◆ Activity: You are asked to write out the entries exactly as they are given.

◆ Data to examine:
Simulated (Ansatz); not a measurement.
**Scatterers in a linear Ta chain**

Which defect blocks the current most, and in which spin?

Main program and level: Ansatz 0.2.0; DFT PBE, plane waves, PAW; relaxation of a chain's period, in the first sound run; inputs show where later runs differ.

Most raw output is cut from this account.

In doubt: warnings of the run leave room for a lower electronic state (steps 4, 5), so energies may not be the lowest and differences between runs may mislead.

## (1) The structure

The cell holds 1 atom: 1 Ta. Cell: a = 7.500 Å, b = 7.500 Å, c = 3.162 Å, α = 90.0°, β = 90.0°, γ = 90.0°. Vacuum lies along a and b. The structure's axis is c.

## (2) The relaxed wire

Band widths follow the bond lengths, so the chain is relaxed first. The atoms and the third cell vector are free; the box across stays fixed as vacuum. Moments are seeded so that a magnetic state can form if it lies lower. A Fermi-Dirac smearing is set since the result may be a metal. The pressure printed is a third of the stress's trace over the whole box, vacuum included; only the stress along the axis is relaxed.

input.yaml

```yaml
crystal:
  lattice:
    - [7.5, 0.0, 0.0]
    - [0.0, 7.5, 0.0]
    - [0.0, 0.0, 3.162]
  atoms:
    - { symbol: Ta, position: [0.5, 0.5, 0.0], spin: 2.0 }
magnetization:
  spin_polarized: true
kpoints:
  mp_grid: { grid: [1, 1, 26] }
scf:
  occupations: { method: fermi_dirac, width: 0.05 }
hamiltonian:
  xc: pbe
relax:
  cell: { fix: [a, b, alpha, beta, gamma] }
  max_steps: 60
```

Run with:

◆ Exercise result:
Simulated (Ansatz); not a measurement.
**Scatterers in a linear Ta chain**

Which defect blocks the current most, and in which spin?

Main program and level: Ansatz 0.2.0; DFT PBE, plane waves, PAW; relaxation of a chain's period, in the first sound run; inputs show where later runs differ.

Most raw output is cut from this account.

In doubt: warnings of the run leave room for a lower electronic state (steps 4, 5), so energies may not be the lowest and differences between runs may mislead.

## (1) The structure

The cell holds 1 atom: 1 Ta. Cell: a = 7.500 Å, b = 7.500 Å, c = 3.162 Å, α = 90.0°, β = 90.0°, γ = 90.0°. Vacuum lies along a and b. The structure's axis is c.

## (2) The relaxed wire

Band widths follow the bond lengths, so the chain is relaxed first. The atoms and the third cell vector are free; the box across stays fixed as vacuum. Moments are seeded so that a magnetic state can form if it lies lower. A Fermi-Dirac smearing is set since the result may be a metal. The pressure printed is a third of the stress's trace over the whole box, vacuum included; only the stress along the axis is relaxed.

input.yaml

```yaml
crystal:
  lattice:
    - [7.5, 0.0, 0.0]
    - [0.0, 7.5, 0.0]
    - [0.0, 0.0, 3.162]
  atoms:
    - { symbol: Ta, position: [0.5, 0.5, 0.0], spin: 2.0 }
magnetization:
  spin_polarized: true
kpoints:
  mp_grid: { grid: [1, 1, 26] }
scf:
  occupations: { method: fermi_dirac, width: 0.05 }
hamiltonian:
  xc: pbe
relax:
  cell: { fix: [a, b, alpha, beta, gamma] }
  max_steps: 60
```

Run with:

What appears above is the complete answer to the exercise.